> **Entries shown**
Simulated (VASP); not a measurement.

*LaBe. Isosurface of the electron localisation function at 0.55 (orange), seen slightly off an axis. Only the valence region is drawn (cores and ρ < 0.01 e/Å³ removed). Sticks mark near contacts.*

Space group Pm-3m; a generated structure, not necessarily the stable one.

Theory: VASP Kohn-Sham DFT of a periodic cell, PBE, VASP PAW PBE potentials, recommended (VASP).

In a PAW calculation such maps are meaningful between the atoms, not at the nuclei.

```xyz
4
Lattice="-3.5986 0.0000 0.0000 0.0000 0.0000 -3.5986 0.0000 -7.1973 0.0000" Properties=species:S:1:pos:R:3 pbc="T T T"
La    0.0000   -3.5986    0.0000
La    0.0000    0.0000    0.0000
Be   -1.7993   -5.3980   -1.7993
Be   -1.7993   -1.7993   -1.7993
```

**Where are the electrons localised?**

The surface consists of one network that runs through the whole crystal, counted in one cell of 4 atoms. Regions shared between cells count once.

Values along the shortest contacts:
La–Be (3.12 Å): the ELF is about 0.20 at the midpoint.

> **Activity**
The answer must hold only the lines from the first line of the data through the line bearing "Values along the", returned exactly.

> **Answer box**
Simulated (VASP); not a measurement.

*LaBe. Isosurface of the electron localisation function at 0.55 (orange), seen slightly off an axis. Only the valence region is drawn (cores and ρ < 0.01 e/Å³ removed). Sticks mark near contacts.*

Space group Pm-3m; a generated structure, not necessarily the stable one.

Theory: VASP Kohn-Sham DFT of a periodic cell, PBE, VASP PAW PBE potentials, recommended (VASP).

In a PAW calculation such maps are meaningful between the atoms, not at the nuclei.

```xyz
4
Lattice="-3.5986 0.0000 0.0000 0.0000 0.0000 -3.5986 0.0000 -7.1973 0.0000" Properties=species:S:1:pos:R:3 pbc="T T T"
La    0.0000   -3.5986    0.0000
La    0.0000    0.0000    0.0000
Be   -1.7993   -5.3980   -1.7993
Be   -1.7993   -1.7993   -1.7993
```

**Where are the electrons localised?**

The surface consists of one network that runs through the whole crystal, counted in one cell of 4 atoms. Regions shared between cells count once.

Values along the shortest contacts:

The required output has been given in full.